*Assignment*.
The expected result is every line of the records, printed exactly.

*Excerpted records*.
== Segment start ==

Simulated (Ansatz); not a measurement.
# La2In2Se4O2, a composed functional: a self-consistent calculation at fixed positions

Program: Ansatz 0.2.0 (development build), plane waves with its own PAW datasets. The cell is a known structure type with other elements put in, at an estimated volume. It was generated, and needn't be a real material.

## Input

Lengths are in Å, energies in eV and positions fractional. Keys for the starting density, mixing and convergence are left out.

== Segment end ==

*Your solution*.
Simulated (Ansatz); not a measurement.
# La2In2Se4O2, a composed functional: a self-consistent calculation at fixed positions

Program: Ansatz 0.2.0 (development build), plane waves with its own PAW datasets. The cell is a known structure type with other elements put in, at an estimated volume. It was generated, and needn't be a real material.

## Input

Lengths are in Å, energies in eV and positions fractional. Keys for the starting density, mixing and convergence are left out.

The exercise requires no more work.